__________________________________________________
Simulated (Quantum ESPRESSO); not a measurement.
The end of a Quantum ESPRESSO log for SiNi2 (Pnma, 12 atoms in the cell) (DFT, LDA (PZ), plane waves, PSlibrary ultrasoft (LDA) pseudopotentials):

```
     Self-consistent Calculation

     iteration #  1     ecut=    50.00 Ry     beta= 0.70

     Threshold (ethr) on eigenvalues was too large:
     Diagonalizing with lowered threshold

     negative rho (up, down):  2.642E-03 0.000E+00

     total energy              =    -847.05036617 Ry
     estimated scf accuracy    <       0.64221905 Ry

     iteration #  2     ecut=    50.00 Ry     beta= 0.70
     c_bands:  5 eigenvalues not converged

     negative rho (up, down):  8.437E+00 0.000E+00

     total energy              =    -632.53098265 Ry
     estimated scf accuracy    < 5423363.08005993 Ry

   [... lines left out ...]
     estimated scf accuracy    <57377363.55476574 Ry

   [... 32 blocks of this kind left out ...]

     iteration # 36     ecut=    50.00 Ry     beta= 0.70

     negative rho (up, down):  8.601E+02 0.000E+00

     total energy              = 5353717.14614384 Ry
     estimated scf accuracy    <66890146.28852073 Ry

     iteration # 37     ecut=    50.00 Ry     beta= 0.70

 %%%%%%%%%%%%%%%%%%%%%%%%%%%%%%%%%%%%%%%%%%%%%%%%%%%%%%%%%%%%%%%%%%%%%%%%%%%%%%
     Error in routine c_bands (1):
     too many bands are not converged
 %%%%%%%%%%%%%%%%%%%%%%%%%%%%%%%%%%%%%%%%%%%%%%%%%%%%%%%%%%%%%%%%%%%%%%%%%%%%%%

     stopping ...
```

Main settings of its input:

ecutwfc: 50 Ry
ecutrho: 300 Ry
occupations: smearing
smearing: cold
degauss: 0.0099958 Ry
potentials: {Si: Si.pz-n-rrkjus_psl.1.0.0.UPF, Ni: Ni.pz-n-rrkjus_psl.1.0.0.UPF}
__________________________________________________

#### [ACTIVITY]
Beginning at the first line of the records, give again each line exactly as written, ending with the line that contains "degauss: 0.0099958 Ry".

#### [PROBLEM SOLUTION]
Simulated (Quantum ESPRESSO); not a measurement.
The end of a Quantum ESPRESSO log for SiNi2 (Pnma, 12 atoms in the cell) (DFT, LDA (PZ), plane waves, PSlibrary ultrasoft (LDA) pseudopotentials):

```
     Self-consistent Calculation

     iteration #  1     ecut=    50.00 Ry     beta= 0.70

     Threshold (ethr) on eigenvalues was too large:
     Diagonalizing with lowered threshold

     negative rho (up, down):  2.642E-03 0.000E+00

     total energy              =    -847.05036617 Ry
     estimated scf accuracy    <       0.64221905 Ry

     iteration #  2     ecut=    50.00 Ry     beta= 0.70
     c_bands:  5 eigenvalues not converged

     negative rho (up, down):  8.437E+00 0.000E+00

     total energy              =    -632.53098265 Ry
     estimated scf accuracy    < 5423363.08005993 Ry

   [... lines left out ...]
     estimated scf accuracy    <57377363.55476574 Ry

   [... 32 blocks of this kind left out ...]

     iteration # 36     ecut=    50.00 Ry     beta= 0.70

     negative rho (up, down):  8.601E+02 0.000E+00

     total energy              = 5353717.14614384 Ry
     estimated scf accuracy    <66890146.28852073 Ry

     iteration # 37     ecut=    50.00 Ry     beta= 0.70

 %%%%%%%%%%%%%%%%%%%%%%%%%%%%%%%%%%%%%%%%%%%%%%%%%%%%%%%%%%%%%%%%%%%%%%%%%%%%%%
     Error in routine c_bands (1):
     too many bands are not converged
 %%%%%%%%%%%%%%%%%%%%%%%%%%%%%%%%%%%%%%%%%%%%%%%%%%%%%%%%%%%%%%%%%%%%%%%%%%%%%%

     stopping ...
```

Main settings of its input:

ecutwfc: 50 Ry
ecutrho: 300 Ry
occupations: smearing
smearing: cold
degauss: 0.0099958 Ry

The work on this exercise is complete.